→ Work order
Without changing a single character, copy every record below.

→ Information
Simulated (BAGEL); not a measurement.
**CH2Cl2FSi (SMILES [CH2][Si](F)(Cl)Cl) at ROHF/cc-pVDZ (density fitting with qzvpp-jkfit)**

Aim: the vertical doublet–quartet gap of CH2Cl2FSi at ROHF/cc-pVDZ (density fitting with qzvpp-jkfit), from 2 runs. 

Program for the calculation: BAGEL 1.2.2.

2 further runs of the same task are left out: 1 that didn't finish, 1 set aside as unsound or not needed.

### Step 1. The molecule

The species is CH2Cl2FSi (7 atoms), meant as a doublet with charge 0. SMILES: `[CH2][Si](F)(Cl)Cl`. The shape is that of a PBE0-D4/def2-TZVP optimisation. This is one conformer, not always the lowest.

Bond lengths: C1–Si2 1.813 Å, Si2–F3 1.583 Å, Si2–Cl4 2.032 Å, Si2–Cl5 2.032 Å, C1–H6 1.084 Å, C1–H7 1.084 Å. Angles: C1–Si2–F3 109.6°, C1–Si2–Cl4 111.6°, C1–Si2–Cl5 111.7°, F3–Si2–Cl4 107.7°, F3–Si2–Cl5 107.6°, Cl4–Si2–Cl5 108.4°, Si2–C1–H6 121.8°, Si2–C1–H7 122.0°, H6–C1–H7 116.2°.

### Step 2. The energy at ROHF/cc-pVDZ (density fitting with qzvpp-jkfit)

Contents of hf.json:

→ Exercise result
Simulated (BAGEL); not a measurement.
**CH2Cl2FSi (SMILES [CH2][Si](F)(Cl)Cl) at ROHF/cc-pVDZ (density fitting with qzvpp-jkfit)**

Aim: the vertical doublet–quartet gap of CH2Cl2FSi at ROHF/cc-pVDZ (density fitting with qzvpp-jkfit), from 2 runs. 

Program for the calculation: BAGEL 1.2.2.

2 further runs of the same task are left out: 1 that didn't finish, 1 set aside as unsound or not needed.

### Step 1. The molecule

The species is CH2Cl2FSi (7 atoms), meant as a doublet with charge 0. SMILES: `[CH2][Si](F)(Cl)Cl`. The shape is that of a PBE0-D4/def2-TZVP optimisation. This is one conformer, not always the lowest.

Bond lengths: C1–Si2 1.813 Å, Si2–F3 1.583 Å, Si2–Cl4 2.032 Å, Si2–Cl5 2.032 Å, C1–H6 1.084 Å, C1–H7 1.084 Å. Angles: C1–Si2–F3 109.6°, C1–Si2–Cl4 111.6°, C1–Si2–Cl5 111.7°, F3–Si2–Cl4 107.7°, F3–Si2–Cl5 107.6°, Cl4–Si2–Cl5 108.4°, Si2–C1–H6 121.8°, Si2–C1–H7 122.0°, H6–C1–H7 116.2°.

### Step 2. The energy at ROHF/cc-pVDZ (density fitting with qzvpp-jkfit)

Contents of hf.json:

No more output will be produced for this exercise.